• _Activity_: Restate each entry word for word. Keep every detail intact.

• _Dataset content_:
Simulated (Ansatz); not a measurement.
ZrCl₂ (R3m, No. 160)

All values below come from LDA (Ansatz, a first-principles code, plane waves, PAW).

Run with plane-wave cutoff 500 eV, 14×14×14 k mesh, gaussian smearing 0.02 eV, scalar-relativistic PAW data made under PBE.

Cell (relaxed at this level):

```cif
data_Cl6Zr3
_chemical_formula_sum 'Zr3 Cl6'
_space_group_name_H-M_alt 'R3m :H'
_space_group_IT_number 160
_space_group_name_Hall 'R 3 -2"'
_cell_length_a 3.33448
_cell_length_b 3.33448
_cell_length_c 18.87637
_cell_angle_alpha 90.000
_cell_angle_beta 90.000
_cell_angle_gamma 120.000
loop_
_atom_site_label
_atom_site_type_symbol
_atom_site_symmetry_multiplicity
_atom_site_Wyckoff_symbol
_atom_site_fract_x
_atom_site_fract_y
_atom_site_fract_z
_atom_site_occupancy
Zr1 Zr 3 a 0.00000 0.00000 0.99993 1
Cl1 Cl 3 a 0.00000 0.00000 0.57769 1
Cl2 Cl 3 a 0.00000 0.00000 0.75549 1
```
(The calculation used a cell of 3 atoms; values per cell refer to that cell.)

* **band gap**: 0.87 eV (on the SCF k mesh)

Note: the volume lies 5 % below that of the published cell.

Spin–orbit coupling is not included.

• _Your solution_:
Simulated (Ansatz); not a measurement.
ZrCl₂ (R3m, No. 160)

All values below come from LDA (Ansatz, a first-principles code, plane waves, PAW).

Run with plane-wave cutoff 500 eV, 14×14×14 k mesh, gaussian smearing 0.02 eV, scalar-relativistic PAW data made under PBE.

Cell (relaxed at this level):

```cif
data_Cl6Zr3
_chemical_formula_sum 'Zr3 Cl6'
_space_group_name_H-M_alt 'R3m :H'
_space_group_IT_number 160
_space_group_name_Hall 'R 3 -2"'
_cell_length_a 3.33448
_cell_length_b 3.33448
_cell_length_c 18.87637
_cell_angle_alpha 90.000
_cell_angle_beta 90.000
_cell_angle_gamma 120.000
loop_
_atom_site_label
_atom_site_type_symbol
_atom_site_symmetry_multiplicity
_atom_site_Wyckoff_symbol
_atom_site_fract_x
_atom_site_fract_y
_atom_site_fract_z
_atom_site_occupancy
Zr1 Zr 3 a 0.00000 0.00000 0.99993 1
Cl1 Cl 3 a 0.00000 0.00000 0.57769 1
Cl2 Cl 3 a 0.00000 0.00000 0.75549 1
```
(The calculation used a cell of 3 atoms; values per cell refer to that cell.)

* **band gap**: 0.87 eV (on the SCF k mesh)

Note: the volume lies 5 % below that of the published cell.

Spin–orbit coupling is not included.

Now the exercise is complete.